BRIEF: What is needed is an exact retyping of the records below, from the first line through the line that contains "OSZICAR of a".

◇ ◇ ◇ ◇ ◇ ◇ ◇

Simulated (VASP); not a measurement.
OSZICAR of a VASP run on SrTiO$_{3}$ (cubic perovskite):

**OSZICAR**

◇ ◇ ◇ ◇ ◇ ◇ ◇

ANSWER SECTION:
Simulated (VASP); not a measurement.
OSZICAR of a VASP run on SrTiO$_{3}$ (cubic perovskite):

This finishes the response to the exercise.